● RECORDED INFORMATION:
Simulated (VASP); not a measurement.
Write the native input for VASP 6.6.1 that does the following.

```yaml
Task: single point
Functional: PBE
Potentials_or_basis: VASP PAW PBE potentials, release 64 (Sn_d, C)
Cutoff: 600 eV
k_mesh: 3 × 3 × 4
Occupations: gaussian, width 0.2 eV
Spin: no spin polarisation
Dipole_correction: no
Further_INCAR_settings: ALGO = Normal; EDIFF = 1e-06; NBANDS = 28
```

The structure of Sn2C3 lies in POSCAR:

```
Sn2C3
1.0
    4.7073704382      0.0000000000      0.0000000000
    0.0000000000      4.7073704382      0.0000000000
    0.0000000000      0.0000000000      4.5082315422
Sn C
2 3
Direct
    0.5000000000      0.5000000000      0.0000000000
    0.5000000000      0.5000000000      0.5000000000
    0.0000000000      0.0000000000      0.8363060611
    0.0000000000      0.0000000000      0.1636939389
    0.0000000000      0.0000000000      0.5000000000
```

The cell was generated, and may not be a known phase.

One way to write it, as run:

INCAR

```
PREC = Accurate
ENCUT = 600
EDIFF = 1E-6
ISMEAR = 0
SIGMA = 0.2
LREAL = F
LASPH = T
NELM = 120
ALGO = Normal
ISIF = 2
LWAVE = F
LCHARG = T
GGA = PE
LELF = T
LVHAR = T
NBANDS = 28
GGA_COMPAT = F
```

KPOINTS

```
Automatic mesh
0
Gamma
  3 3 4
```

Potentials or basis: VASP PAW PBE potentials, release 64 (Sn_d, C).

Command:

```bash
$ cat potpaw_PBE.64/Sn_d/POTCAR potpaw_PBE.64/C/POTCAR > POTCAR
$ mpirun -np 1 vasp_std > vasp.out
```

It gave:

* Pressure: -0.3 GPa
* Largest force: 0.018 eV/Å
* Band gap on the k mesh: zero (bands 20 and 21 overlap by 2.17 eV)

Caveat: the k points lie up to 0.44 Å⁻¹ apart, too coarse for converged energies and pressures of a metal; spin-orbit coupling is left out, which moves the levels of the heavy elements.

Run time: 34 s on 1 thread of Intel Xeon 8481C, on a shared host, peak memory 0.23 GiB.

● EXERCISE: Reproduce, exactly and without additions, the run of lines from the start of the listing above to the line bearing "Caveat: the k", inclusive.

● WRITTEN SOLUTION:
Simulated (VASP); not a measurement.
Write the native input for VASP 6.6.1 that does the following.

```yaml
Task: single point
Functional: PBE
Potentials_or_basis: VASP PAW PBE potentials, release 64 (Sn_d, C)
Cutoff: 600 eV
k_mesh: 3 × 3 × 4
Occupations: gaussian, width 0.2 eV
Spin: no spin polarisation
Dipole_correction: no
Further_INCAR_settings: ALGO = Normal; EDIFF = 1e-06; NBANDS = 28
```

The structure of Sn2C3 lies in POSCAR:

```
Sn2C3
1.0
    4.7073704382      0.0000000000      0.0000000000
    0.0000000000      4.7073704382      0.0000000000
    0.0000000000      0.0000000000      4.5082315422
Sn C
2 3
Direct
    0.5000000000      0.5000000000      0.0000000000
    0.5000000000      0.5000000000      0.5000000000
    0.0000000000      0.0000000000      0.8363060611
    0.0000000000      0.0000000000      0.1636939389
    0.0000000000      0.0000000000      0.5000000000
```

The cell was generated, and may not be a known phase.

One way to write it, as run:

INCAR

```
PREC = Accurate
ENCUT = 600
EDIFF = 1E-6
ISMEAR = 0
SIGMA = 0.2
LREAL = F
LASPH = T
NELM = 120
ALGO = Normal
ISIF = 2
LWAVE = F
LCHARG = T
GGA = PE
LELF = T
LVHAR = T
NBANDS = 28
GGA_COMPAT = F
```

KPOINTS

```
Automatic mesh
0
Gamma
  3 3 4
```

Potentials or basis: VASP PAW PBE potentials, release 64 (Sn_d, C).

Command:

```bash
$ cat potpaw_PBE.64/Sn_d/POTCAR potpaw_PBE.64/C/POTCAR > POTCAR
$ mpirun -np 1 vasp_std > vasp.out
```

It gave:

* Pressure: -0.3 GPa
* Largest force: 0.018 eV/Å
* Band gap on the k mesh: zero (bands 20 and 21 overlap by 2.17 eV)

Caveat: the k points lie up to 0.44 Å⁻¹ apart, too coarse for converged energies and pressures of a metal; spin-orbit coupling is left out, which moves the levels of the heavy elements.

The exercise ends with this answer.